Content starts

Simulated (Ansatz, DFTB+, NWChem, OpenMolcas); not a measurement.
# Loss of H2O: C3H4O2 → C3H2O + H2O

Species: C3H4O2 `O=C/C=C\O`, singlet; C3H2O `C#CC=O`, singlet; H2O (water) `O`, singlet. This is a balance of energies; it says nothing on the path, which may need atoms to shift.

Content ends

Work item:
Every line of the listing above is to be repeated exactly as written.

Written reply:
Simulated (Ansatz, DFTB+, NWChem, OpenMolcas); not a measurement.
# Loss of H2O: C3H4O2 → C3H2O + H2O

Species: C3H4O2 `O=C/C=C\O`, singlet; C3H2O `C#CC=O`, singlet; H2O (water) `O`, singlet. This is a balance of energies; it says nothing on the path, which may need atoms to shift.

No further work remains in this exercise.